Work item: Copy out, word for word, the lines from the start of the data below through the line containing "The depth is", and no others.

Data listing:
________________
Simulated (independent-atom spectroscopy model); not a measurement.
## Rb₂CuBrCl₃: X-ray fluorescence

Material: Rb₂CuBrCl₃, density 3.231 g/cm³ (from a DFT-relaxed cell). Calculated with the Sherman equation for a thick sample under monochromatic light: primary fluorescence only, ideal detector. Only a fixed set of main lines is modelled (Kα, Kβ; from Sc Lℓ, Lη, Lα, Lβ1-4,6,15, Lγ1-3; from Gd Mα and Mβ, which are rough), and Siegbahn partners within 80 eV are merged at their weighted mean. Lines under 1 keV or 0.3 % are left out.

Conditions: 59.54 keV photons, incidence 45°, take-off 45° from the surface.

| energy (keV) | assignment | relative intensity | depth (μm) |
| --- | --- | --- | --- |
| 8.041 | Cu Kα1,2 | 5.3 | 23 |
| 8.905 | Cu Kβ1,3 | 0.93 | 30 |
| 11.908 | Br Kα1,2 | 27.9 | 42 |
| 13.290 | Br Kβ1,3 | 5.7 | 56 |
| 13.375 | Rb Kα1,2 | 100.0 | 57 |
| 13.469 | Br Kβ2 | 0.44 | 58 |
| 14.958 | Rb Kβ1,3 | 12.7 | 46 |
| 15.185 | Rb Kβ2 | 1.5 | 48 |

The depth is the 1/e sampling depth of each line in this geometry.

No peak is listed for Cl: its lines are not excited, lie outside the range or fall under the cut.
________________

Written response:
Simulated (independent-atom spectroscopy model); not a measurement.
## Rb₂CuBrCl₃: X-ray fluorescence

Material: Rb₂CuBrCl₃, density 3.231 g/cm³ (from a DFT-relaxed cell). Calculated with the Sherman equation for a thick sample under monochromatic light: primary fluorescence only, ideal detector. Only a fixed set of main lines is modelled (Kα, Kβ; from Sc Lℓ, Lη, Lα, Lβ1-4,6,15, Lγ1-3; from Gd Mα and Mβ, which are rough), and Siegbahn partners within 80 eV are merged at their weighted mean. Lines under 1 keV or 0.3 % are left out.

Conditions: 59.54 keV photons, incidence 45°, take-off 45° from the surface.

| energy (keV) | assignment | relative intensity | depth (μm) |
| --- | --- | --- | --- |
| 8.041 | Cu Kα1,2 | 5.3 | 23 |
| 8.905 | Cu Kβ1,3 | 0.93 | 30 |
| 11.908 | Br Kα1,2 | 27.9 | 42 |
| 13.290 | Br Kβ1,3 | 5.7 | 56 |
| 13.375 | Rb Kα1,2 | 100.0 | 57 |
| 13.469 | Br Kβ2 | 0.44 | 58 |
| 14.958 | Rb Kβ1,3 | 12.7 | 46 |
| 15.185 | Rb Kβ2 | 1.5 | 48 |

The depth is the 1/e sampling depth of each line in this geometry.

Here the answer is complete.